━━━━━━━━━━
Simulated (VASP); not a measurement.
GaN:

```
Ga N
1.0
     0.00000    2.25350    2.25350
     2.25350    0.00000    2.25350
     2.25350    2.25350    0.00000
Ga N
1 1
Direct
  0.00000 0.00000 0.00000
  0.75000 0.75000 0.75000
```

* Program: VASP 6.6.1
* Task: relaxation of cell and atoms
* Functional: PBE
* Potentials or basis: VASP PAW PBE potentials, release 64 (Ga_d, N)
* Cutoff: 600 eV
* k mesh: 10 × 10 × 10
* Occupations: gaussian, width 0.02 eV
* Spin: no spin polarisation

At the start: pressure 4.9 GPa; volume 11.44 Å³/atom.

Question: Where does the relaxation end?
━━━━━━━━━━

> **Work item**
Repeat the material from above exactly, word for word.

> **Task answer**
Simulated (VASP); not a measurement.
GaN:

```
Ga N
1.0
     0.00000    2.25350    2.25350
     2.25350    0.00000    2.25350
     2.25350    2.25350    0.00000
Ga N
1 1
Direct
  0.00000 0.00000 0.00000
  0.75000 0.75000 0.75000
```

* Program: VASP 6.6.1
* Task: relaxation of cell and atoms
* Functional: PBE
* Potentials or basis: VASP PAW PBE potentials, release 64 (Ga_d, N)
* Cutoff: 600 eV
* k mesh: 10 × 10 × 10
* Occupations: gaussian, width 0.02 eV
* Spin: no spin polarisation

At the start: pressure 4.9 GPa; volume 11.44 Å³/atom.

Question: Where does the relaxation end?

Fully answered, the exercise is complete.